======== Data extract

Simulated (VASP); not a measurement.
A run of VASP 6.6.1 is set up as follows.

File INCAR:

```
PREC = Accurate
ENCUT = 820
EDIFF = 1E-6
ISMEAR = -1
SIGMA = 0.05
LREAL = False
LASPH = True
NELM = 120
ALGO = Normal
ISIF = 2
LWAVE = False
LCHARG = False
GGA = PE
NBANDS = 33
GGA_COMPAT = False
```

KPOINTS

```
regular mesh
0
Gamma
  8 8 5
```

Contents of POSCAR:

================

*Work instruction*: An exact repetition of all the records above is required.

*Answer space*:
Simulated (VASP); not a measurement.
A run of VASP 6.6.1 is set up as follows.

File INCAR:

```
PREC = Accurate
ENCUT = 820
EDIFF = 1E-6
ISMEAR = -1
SIGMA = 0.05
LREAL = False
LASPH = True
NELM = 120
ALGO = Normal
ISIF = 2
LWAVE = False
LCHARG = False
GGA = PE
NBANDS = 33
GGA_COMPAT = False
```

KPOINTS

```
regular mesh
0
Gamma
  8 8 5
```

Contents of POSCAR:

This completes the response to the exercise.